▶ DATA RECORDS
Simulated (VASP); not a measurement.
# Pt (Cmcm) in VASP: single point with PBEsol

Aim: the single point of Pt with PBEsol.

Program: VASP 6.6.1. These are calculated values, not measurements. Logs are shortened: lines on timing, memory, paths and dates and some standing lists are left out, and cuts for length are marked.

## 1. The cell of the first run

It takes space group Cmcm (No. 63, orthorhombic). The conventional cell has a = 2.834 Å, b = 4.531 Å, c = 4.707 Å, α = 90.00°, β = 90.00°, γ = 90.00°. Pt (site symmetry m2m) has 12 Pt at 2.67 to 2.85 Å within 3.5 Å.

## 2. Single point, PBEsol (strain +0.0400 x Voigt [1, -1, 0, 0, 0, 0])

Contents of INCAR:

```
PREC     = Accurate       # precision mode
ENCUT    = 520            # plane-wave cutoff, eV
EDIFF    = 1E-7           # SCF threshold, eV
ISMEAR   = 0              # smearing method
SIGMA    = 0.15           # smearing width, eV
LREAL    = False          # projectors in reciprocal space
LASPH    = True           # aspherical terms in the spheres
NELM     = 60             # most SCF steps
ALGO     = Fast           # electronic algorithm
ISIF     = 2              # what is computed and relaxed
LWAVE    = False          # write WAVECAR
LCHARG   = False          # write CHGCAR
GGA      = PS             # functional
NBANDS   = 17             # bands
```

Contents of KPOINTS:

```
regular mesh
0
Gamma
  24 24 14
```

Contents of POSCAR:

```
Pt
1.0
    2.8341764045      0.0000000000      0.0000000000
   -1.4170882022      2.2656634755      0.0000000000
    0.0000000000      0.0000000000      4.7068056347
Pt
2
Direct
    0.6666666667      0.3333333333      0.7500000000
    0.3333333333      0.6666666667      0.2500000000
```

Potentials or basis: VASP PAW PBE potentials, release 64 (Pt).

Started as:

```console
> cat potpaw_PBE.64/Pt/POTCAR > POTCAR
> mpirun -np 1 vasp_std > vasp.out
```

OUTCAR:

▶ WORK ORDER
Include the first line of the listing, the line with "Program: VASP 6.6.1.", and every line between them, each repeated exactly, and output only those.

▶ WORKED SOLUTION
Simulated (VASP); not a measurement.
# Pt (Cmcm) in VASP: single point with PBEsol

Aim: the single point of Pt with PBEsol.

Program: VASP 6.6.1. These are calculated values, not measurements. Logs are shortened: lines on timing, memory, paths and dates and some standing lists are left out, and cuts for length are marked.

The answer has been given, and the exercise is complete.